# WORK REQUEST
Reproduce the material that follows, please, but only from its first line to the line containing "A first run, uniaxial", inclusive.

# EXERCISE DATA
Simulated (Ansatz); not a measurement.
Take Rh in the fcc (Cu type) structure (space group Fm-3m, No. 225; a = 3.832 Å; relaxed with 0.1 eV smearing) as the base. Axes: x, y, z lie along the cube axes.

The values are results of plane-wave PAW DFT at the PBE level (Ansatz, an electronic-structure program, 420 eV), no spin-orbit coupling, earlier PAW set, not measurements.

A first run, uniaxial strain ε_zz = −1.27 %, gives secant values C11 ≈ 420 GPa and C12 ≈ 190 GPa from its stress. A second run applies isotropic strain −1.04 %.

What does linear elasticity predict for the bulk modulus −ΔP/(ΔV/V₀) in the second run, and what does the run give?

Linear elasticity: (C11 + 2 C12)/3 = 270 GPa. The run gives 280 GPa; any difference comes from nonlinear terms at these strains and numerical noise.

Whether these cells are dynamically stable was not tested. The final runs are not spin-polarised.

# EXPECTED ANSWER
Simulated (Ansatz); not a measurement.
Take Rh in the fcc (Cu type) structure (space group Fm-3m, No. 225; a = 3.832 Å; relaxed with 0.1 eV smearing) as the base. Axes: x, y, z lie along the cube axes.

The values are results of plane-wave PAW DFT at the PBE level (Ansatz, an electronic-structure program, 420 eV), no spin-orbit coupling, earlier PAW set, not measurements.

A first run, uniaxial strain ε_zz = −1.27 %, gives secant values C11 ≈ 420 GPa and C12 ≈ 190 GPa from its stress. A second run applies isotropic strain −1.04 %.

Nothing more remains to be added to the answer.